───── DATA FOR REVIEW ─────
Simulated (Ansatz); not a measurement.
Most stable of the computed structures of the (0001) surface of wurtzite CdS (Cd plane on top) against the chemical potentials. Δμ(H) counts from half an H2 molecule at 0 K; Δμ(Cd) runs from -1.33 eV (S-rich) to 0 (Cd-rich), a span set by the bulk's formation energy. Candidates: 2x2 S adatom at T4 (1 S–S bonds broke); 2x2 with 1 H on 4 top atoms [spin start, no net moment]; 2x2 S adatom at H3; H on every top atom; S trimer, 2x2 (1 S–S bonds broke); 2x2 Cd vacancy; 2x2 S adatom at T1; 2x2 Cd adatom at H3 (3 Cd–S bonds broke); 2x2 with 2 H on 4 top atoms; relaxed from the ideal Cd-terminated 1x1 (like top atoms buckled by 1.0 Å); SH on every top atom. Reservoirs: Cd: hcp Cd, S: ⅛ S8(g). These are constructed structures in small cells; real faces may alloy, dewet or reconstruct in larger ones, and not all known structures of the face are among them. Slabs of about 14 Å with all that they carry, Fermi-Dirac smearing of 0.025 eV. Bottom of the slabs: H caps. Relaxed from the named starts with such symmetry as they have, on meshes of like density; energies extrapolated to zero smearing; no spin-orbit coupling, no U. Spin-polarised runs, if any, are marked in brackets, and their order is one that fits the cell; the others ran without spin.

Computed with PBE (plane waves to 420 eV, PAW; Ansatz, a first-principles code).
─────

REQUIRED ACTION:
Each record is to be retyped exactly as it appears.

ANSWER BOX:
Simulated (Ansatz); not a measurement.
Most stable of the computed structures of the (0001) surface of wurtzite CdS (Cd plane on top) against the chemical potentials. Δμ(H) counts from half an H2 molecule at 0 K; Δμ(Cd) runs from -1.33 eV (S-rich) to 0 (Cd-rich), a span set by the bulk's formation energy. Candidates: 2x2 S adatom at T4 (1 S–S bonds broke); 2x2 with 1 H on 4 top atoms [spin start, no net moment]; 2x2 S adatom at H3; H on every top atom; S trimer, 2x2 (1 S–S bonds broke); 2x2 Cd vacancy; 2x2 S adatom at T1; 2x2 Cd adatom at H3 (3 Cd–S bonds broke); 2x2 with 2 H on 4 top atoms; relaxed from the ideal Cd-terminated 1x1 (like top atoms buckled by 1.0 Å); SH on every top atom. Reservoirs: Cd: hcp Cd, S: ⅛ S8(g). These are constructed structures in small cells; real faces may alloy, dewet or reconstruct in larger ones, and not all known structures of the face are among them. Slabs of about 14 Å with all that they carry, Fermi-Dirac smearing of 0.025 eV. Bottom of the slabs: H caps. Relaxed from the named starts with such symmetry as they have, on meshes of like density; energies extrapolated to zero smearing; no spin-orbit coupling, no U. Spin-polarised runs, if any, are marked in brackets, and their order is one that fits the cell; the others ran without spin.

Computed with PBE (plane waves to 420 eV, PAW; Ansatz, a first-principles code).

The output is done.